*** Data for analysis Section Begins ***

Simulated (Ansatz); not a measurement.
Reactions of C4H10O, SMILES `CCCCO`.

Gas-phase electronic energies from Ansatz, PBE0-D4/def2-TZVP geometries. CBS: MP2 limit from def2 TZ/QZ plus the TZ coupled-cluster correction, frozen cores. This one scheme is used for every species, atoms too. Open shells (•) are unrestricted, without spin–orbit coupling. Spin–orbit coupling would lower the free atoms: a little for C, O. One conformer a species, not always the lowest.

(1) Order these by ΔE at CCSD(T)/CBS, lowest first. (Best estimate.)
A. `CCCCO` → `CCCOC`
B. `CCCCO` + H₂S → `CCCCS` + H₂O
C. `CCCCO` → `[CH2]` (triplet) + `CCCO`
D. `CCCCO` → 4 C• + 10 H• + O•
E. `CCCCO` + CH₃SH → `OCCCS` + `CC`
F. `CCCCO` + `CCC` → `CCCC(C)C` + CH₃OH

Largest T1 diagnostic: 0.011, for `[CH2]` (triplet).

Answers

*** Data for analysis Section Ends ***

● **Work order**:
All the entries above are to be transcribed without any alteration.

● **Reply**:
Simulated (Ansatz); not a measurement.
Reactions of C4H10O, SMILES `CCCCO`.

Gas-phase electronic energies from Ansatz, PBE0-D4/def2-TZVP geometries. CBS: MP2 limit from def2 TZ/QZ plus the TZ coupled-cluster correction, frozen cores. This one scheme is used for every species, atoms too. Open shells (•) are unrestricted, without spin–orbit coupling. Spin–orbit coupling would lower the free atoms: a little for C, O. One conformer a species, not always the lowest.

(1) Order these by ΔE at CCSD(T)/CBS, lowest first. (Best estimate.)
A. `CCCCO` → `CCCOC`
B. `CCCCO` + H₂S → `CCCCS` + H₂O
C. `CCCCO` → `[CH2]` (triplet) + `CCCO`
D. `CCCCO` → 4 C• + 10 H• + O•
E. `CCCCO` + CH₃SH → `OCCCS` + `CC`
F. `CCCCO` + `CCC` → `CCCC(C)C` + CH₃OH

Largest T1 diagnostic: 0.011, for `[CH2]` (triplet).

Answers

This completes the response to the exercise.